▸ LISTED ENTRIES:
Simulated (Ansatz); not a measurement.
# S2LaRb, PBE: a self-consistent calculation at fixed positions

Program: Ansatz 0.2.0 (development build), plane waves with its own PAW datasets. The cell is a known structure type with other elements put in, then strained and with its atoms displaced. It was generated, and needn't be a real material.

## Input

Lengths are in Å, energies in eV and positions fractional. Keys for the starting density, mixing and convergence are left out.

▸ ASSIGNMENT:
One inclusive range is required: first line of the data through the line containing "# S2LaRb, PBE: a". Set it down exactly and output nothing else.

▸ YOUR RESPONSE:
Simulated (Ansatz); not a measurement.
# S2LaRb, PBE: a self-consistent calculation at fixed positions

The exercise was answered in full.